ACTION ITEM. Set down each record exactly as written.

== RECORDED INFORMATION
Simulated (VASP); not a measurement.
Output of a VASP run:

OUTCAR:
====

PROBLEM SOLUTION.
Simulated (VASP); not a measurement.
Output of a VASP run:

OUTCAR:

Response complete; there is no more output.